### EXTRACTED ENTRIES
━━━━━━

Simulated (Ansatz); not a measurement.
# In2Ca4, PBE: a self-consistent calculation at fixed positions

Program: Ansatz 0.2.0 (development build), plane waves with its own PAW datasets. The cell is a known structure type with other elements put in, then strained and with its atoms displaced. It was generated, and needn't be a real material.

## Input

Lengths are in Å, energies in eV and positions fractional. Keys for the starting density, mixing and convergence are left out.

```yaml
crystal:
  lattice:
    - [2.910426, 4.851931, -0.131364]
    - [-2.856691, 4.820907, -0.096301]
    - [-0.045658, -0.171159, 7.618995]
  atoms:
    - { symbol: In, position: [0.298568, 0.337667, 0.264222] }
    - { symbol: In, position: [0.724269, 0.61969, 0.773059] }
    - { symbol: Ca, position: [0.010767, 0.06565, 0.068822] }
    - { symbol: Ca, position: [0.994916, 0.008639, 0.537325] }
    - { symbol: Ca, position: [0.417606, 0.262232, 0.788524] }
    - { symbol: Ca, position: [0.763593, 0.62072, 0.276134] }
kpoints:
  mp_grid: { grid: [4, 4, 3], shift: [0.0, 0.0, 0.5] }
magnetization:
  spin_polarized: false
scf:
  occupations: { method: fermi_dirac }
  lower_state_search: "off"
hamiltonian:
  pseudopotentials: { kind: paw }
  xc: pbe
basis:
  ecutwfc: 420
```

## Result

━━━━━━

### WORK TASK
Reproduce the entries exactly as they appear.

### EXERCISE RESPONSE
Simulated (Ansatz); not a measurement.
# In2Ca4, PBE: a self-consistent calculation at fixed positions

Program: Ansatz 0.2.0 (development build), plane waves with its own PAW datasets. The cell is a known structure type with other elements put in, then strained and with its atoms displaced. It was generated, and needn't be a real material.

## Input

Lengths are in Å, energies in eV and positions fractional. Keys for the starting density, mixing and convergence are left out.

```yaml
crystal:
  lattice:
    - [2.910426, 4.851931, -0.131364]
    - [-2.856691, 4.820907, -0.096301]
    - [-0.045658, -0.171159, 7.618995]
  atoms:
    - { symbol: In, position: [0.298568, 0.337667, 0.264222] }
    - { symbol: In, position: [0.724269, 0.61969, 0.773059] }
    - { symbol: Ca, position: [0.010767, 0.06565, 0.068822] }
    - { symbol: Ca, position: [0.994916, 0.008639, 0.537325] }
    - { symbol: Ca, position: [0.417606, 0.262232, 0.788524] }
    - { symbol: Ca, position: [0.763593, 0.62072, 0.276134] }
kpoints:
  mp_grid: { grid: [4, 4, 3], shift: [0.0, 0.0, 0.5] }
magnetization:
  spin_polarized: false
scf:
  occupations: { method: fermi_dirac }
  lower_state_search: "off"
hamiltonian:
  pseudopotentials: { kind: paw }
  xc: pbe
basis:
  ecutwfc: 420
```

## Result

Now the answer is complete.